The records that follow need to be output exactly as they are.

DATASET EXCERPTS -
━━━
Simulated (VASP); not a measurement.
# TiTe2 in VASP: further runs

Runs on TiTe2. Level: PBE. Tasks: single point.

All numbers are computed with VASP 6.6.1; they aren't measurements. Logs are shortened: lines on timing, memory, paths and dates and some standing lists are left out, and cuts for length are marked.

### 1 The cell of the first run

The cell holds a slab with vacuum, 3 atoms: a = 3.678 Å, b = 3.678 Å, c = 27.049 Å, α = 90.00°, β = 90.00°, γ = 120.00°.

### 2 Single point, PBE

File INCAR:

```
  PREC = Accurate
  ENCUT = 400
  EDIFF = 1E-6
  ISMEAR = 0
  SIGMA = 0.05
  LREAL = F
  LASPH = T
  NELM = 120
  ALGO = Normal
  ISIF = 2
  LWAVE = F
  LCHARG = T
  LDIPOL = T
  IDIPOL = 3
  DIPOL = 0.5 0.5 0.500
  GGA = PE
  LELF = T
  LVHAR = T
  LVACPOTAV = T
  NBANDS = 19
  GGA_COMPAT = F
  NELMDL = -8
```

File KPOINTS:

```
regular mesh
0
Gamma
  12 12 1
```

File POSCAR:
━━━

EXERCISE OUTPUT -
Simulated (VASP); not a measurement.
# TiTe2 in VASP: further runs

Runs on TiTe2. Level: PBE. Tasks: single point.

All numbers are computed with VASP 6.6.1; they aren't measurements. Logs are shortened: lines on timing, memory, paths and dates and some standing lists are left out, and cuts for length are marked.

### 1 The cell of the first run

The cell holds a slab with vacuum, 3 atoms: a = 3.678 Å, b = 3.678 Å, c = 27.049 Å, α = 90.00°, β = 90.00°, γ = 120.00°.

### 2 Single point, PBE

File INCAR:

```
  PREC = Accurate
  ENCUT = 400
  EDIFF = 1E-6
  ISMEAR = 0
  SIGMA = 0.05
  LREAL = F
  LASPH = T
  NELM = 120
  ALGO = Normal
  ISIF = 2
  LWAVE = F
  LCHARG = T
  LDIPOL = T
  IDIPOL = 3
  DIPOL = 0.5 0.5 0.500
  GGA = PE
  LELF = T
  LVHAR = T
  LVACPOTAV = T
  NBANDS = 19
  GGA_COMPAT = F
  NELMDL = -8
```

File KPOINTS:

```
regular mesh
0
Gamma
  12 12 1
```

File POSCAR:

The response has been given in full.